**Data extracts**
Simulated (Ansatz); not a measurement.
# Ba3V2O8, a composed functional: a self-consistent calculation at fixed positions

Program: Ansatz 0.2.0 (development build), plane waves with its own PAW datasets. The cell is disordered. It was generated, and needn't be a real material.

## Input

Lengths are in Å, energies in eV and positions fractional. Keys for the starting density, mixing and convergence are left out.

**Exercise**
Make a verbatim copy of each record.

**Response**
Simulated (Ansatz); not a measurement.
# Ba3V2O8, a composed functional: a self-consistent calculation at fixed positions

Program: Ansatz 0.2.0 (development build), plane waves with its own PAW datasets. The cell is disordered. It was generated, and needn't be a real material.

## Input

Lengths are in Å, energies in eV and positions fractional. Keys for the starting density, mixing and convergence are left out.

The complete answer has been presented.